[Extracted material — start]
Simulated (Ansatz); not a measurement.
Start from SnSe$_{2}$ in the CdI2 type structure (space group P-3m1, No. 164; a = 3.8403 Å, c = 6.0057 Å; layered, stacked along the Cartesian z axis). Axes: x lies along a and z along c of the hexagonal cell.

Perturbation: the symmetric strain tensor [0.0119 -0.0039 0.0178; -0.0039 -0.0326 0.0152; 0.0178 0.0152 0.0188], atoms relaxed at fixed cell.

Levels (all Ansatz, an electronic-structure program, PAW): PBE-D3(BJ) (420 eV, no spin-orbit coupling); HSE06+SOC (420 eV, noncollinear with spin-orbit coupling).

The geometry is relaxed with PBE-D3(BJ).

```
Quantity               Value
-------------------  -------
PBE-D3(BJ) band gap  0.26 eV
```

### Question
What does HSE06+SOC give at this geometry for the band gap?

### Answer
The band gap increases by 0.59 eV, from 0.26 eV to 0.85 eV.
[Extracted material — finish]

Work item ::
Out of the listing above, reproduce exactly the lines from the one with "the hexagonal cell." up to and including the one with "### Question".

Problem solution ::
Start from SnSe$_{2}$ in the CdI2 type structure (space group P-3m1, No. 164; a = 3.8403 Å, c = 6.0057 Å; layered, stacked along the Cartesian z axis). Axes: x lies along a and z along c of the hexagonal cell.

Perturbation: the symmetric strain tensor [0.0119 -0.0039 0.0178; -0.0039 -0.0326 0.0152; 0.0178 0.0152 0.0188], atoms relaxed at fixed cell.

Levels (all Ansatz, an electronic-structure program, PAW): PBE-D3(BJ) (420 eV, no spin-orbit coupling); HSE06+SOC (420 eV, noncollinear with spin-orbit coupling).

The geometry is relaxed with PBE-D3(BJ).

```
Quantity               Value
-------------------  -------
PBE-D3(BJ) band gap  0.26 eV
```

### Question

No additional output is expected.